━━━━━━━━

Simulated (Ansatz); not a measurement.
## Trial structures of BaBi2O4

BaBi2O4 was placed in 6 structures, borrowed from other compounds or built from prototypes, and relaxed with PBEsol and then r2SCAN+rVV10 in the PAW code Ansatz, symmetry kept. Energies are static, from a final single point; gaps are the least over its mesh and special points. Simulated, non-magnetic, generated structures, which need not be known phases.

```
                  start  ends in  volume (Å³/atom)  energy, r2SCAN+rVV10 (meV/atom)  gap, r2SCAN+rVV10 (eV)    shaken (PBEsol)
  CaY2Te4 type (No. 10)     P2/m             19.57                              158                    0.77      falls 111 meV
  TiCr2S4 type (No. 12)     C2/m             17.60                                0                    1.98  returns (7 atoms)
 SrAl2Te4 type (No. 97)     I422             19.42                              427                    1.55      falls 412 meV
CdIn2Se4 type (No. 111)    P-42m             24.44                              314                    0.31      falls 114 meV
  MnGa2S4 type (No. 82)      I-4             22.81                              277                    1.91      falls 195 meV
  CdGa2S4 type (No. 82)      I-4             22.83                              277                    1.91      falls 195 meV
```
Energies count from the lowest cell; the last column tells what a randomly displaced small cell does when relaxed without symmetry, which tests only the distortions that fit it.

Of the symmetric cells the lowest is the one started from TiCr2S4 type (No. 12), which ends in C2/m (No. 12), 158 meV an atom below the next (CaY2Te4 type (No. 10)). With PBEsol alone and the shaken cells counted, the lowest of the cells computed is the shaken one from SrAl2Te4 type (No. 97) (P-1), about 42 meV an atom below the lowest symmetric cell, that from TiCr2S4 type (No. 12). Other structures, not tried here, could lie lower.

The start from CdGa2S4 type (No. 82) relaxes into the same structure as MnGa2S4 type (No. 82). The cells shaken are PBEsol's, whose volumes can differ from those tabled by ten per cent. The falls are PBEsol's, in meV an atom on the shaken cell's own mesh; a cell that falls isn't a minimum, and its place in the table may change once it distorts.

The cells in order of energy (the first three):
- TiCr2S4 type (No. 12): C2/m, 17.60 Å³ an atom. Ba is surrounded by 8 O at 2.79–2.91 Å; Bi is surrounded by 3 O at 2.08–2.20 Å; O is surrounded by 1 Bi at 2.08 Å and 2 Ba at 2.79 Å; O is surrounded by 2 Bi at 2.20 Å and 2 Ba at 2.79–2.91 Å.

━━━━━━━━

■ **Work order**:
Word for word, reproduce the listing from its first line through the line that has "## Trial structures of BaBi2O4" in it, and go no further.

■ **Expected answer**:
Simulated (Ansatz); not a measurement.
## Trial structures of BaBi2O4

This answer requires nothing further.